WORK INSTRUCTION
Starting with the first line and ending with the one that holds "Program: Ansatz 0.2.0", retype the entries exactly.

DATA PROVIDED
=== Section Start ===
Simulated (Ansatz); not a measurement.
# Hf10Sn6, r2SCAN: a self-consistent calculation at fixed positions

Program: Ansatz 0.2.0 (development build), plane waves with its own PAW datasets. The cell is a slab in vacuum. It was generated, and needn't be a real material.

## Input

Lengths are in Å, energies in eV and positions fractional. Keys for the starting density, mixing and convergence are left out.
=== Section End ===

TASK SOLUTION
Simulated (Ansatz); not a measurement.
# Hf10Sn6, r2SCAN: a self-consistent calculation at fixed positions

Program: Ansatz 0.2.0 (development build), plane waves with its own PAW datasets. The cell is a slab in vacuum. It was generated, and needn't be a real material.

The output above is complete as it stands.